ASSIGNMENT
In the listing below, repeat exactly every line from the first through the line containing "4.4 g of hydrous", with nothing else.

[[ EXTRACTED ENTRIES open ]]

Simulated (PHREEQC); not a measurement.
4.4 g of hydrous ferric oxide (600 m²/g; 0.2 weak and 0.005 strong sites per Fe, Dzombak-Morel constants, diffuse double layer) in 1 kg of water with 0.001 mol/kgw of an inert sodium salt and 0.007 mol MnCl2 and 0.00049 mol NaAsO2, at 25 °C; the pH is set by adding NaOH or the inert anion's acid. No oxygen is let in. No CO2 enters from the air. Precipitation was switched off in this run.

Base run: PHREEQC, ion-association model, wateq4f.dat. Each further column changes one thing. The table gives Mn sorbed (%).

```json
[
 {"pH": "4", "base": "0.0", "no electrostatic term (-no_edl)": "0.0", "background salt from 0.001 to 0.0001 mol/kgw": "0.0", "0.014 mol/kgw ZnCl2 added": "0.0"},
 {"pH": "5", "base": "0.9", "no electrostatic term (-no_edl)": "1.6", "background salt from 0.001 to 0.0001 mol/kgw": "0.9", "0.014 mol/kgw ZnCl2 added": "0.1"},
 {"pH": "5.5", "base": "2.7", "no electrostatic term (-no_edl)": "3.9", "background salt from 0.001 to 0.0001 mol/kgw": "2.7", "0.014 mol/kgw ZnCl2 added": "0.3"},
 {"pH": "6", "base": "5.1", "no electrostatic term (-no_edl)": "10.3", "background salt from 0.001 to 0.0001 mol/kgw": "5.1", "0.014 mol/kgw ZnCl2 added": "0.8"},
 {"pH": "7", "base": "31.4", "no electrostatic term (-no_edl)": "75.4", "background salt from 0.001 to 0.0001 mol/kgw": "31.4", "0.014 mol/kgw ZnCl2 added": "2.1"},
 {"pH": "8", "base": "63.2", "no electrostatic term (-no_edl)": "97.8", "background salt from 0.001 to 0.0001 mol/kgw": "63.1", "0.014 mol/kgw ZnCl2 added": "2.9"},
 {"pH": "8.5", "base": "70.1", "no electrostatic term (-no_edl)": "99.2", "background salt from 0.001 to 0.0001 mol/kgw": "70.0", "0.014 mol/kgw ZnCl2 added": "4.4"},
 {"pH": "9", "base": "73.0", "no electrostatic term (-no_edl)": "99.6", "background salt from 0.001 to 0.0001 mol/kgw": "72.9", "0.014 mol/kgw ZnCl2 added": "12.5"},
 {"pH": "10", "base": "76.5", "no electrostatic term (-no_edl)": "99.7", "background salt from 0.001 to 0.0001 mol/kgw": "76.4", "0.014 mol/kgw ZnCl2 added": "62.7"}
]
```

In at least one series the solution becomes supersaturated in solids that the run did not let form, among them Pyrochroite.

[[ EXTRACTED ENTRIES closed ]]

TASK OUTPUT
Simulated (PHREEQC); not a measurement.
4.4 g of hydrous ferric oxide (600 m²/g; 0.2 weak and 0.005 strong sites per Fe, Dzombak-Morel constants, diffuse double layer) in 1 kg of water with 0.001 mol/kgw of an inert sodium salt and 0.007 mol MnCl2 and 0.00049 mol NaAsO2, at 25 °C; the pH is set by adding NaOH or the inert anion's acid. No oxygen is let in. No CO2 enters from the air. Precipitation was switched off in this run.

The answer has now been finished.